### [Task item]
Output the data below in full, byte for byte. Nothing may differ.

========================

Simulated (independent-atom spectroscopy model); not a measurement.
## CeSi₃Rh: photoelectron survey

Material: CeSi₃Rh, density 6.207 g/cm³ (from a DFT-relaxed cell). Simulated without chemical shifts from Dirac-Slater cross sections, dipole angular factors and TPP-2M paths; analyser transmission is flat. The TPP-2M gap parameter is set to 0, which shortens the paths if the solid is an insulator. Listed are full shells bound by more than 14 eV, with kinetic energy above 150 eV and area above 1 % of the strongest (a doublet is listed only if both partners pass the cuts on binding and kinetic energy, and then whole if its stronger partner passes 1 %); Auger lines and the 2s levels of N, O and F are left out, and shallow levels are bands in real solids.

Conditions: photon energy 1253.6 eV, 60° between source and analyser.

========================

### [Task solution]
Simulated (independent-atom spectroscopy model); not a measurement.
## CeSi₃Rh: photoelectron survey

Material: CeSi₃Rh, density 6.207 g/cm³ (from a DFT-relaxed cell). Simulated without chemical shifts from Dirac-Slater cross sections, dipole angular factors and TPP-2M paths; analyser transmission is flat. The TPP-2M gap parameter is set to 0, which shortens the paths if the solid is an insulator. Listed are full shells bound by more than 14 eV, with kinetic energy above 150 eV and area above 1 % of the strongest (a doublet is listed only if both partners pass the cuts on binding and kinetic energy, and then whole if its stronger partner passes 1 %); Auger lines and the 2s levels of N, O and F are left out, and shallow levels are bands in real solids.

Conditions: photon energy 1253.6 eV, 60° between source and analyser.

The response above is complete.